> [ACTIVITY]
All that is needed is every record, duplicated exactly.

=== Begin Enclosure ===
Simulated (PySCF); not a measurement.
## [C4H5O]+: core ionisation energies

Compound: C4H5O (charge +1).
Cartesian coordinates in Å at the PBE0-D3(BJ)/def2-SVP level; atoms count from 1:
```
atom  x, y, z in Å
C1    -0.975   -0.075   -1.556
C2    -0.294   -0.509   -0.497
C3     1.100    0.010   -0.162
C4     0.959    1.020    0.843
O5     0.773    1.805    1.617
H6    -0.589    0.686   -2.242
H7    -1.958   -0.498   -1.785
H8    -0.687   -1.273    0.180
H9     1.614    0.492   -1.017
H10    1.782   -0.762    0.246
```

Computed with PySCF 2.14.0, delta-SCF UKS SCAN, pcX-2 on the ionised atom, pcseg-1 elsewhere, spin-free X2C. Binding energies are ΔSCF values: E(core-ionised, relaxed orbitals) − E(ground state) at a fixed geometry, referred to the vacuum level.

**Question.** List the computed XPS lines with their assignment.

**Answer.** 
=== End Enclosure ===

> [RESPONSE]
Simulated (PySCF); not a measurement.
## [C4H5O]+: core ionisation energies

Compound: C4H5O (charge +1).
Cartesian coordinates in Å at the PBE0-D3(BJ)/def2-SVP level; atoms count from 1:
```
atom  x, y, z in Å
C1    -0.975   -0.075   -1.556
C2    -0.294   -0.509   -0.497
C3     1.100    0.010   -0.162
C4     0.959    1.020    0.843
O5     0.773    1.805    1.617
H6    -0.589    0.686   -2.242
H7    -1.958   -0.498   -1.785
H8    -0.687   -1.273    0.180
H9     1.614    0.492   -1.017
H10    1.782   -0.762    0.246
```

Computed with PySCF 2.14.0, delta-SCF UKS SCAN, pcX-2 on the ionised atom, pcseg-1 elsewhere, spin-free X2C. Binding energies are ΔSCF values: E(core-ionised, relaxed orbitals) − E(ground state) at a fixed geometry, referred to the vacuum level.

**Question.** List the computed XPS lines with their assignment.

**Answer.** 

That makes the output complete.